_____

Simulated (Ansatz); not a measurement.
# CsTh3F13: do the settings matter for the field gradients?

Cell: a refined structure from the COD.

_____

> **Requirement**
A verbatim version of the complete listing above is to be returned.

> **Worked solution**
Simulated (Ansatz); not a measurement.
# CsTh3F13: do the settings matter for the field gradients?

Cell: a refined structure from the COD.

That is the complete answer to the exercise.